_ _ _ _
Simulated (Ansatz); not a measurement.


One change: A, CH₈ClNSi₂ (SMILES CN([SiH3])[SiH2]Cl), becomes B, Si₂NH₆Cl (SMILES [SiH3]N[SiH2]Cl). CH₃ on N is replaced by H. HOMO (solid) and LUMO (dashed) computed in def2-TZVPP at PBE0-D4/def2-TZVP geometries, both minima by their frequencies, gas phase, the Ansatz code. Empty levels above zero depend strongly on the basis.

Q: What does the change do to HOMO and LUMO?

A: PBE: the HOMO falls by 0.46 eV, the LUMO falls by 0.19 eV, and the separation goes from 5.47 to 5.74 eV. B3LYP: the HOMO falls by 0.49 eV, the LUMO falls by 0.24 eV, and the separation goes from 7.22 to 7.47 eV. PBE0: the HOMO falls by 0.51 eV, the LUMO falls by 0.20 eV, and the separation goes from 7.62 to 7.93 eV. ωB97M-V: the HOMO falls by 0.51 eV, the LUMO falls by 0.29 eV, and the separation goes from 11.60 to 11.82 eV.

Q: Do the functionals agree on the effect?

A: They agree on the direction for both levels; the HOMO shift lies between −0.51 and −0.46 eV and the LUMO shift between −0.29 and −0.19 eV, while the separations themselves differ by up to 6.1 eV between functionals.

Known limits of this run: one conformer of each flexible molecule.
_ _ _ _

* [ASSIGNMENT]
Reproduce precisely, and with no line left out, each line from the top of the entries through the line that carries "Q: What does the change do to HOMO and LUMO?".

* [WRITTEN ANSWER]
Simulated (Ansatz); not a measurement.


One change: A, CH₈ClNSi₂ (SMILES CN([SiH3])[SiH2]Cl), becomes B, Si₂NH₆Cl (SMILES [SiH3]N[SiH2]Cl). CH₃ on N is replaced by H. HOMO (solid) and LUMO (dashed) computed in def2-TZVPP at PBE0-D4/def2-TZVP geometries, both minima by their frequencies, gas phase, the Ansatz code. Empty levels above zero depend strongly on the basis.

Q: What does the change do to HOMO and LUMO?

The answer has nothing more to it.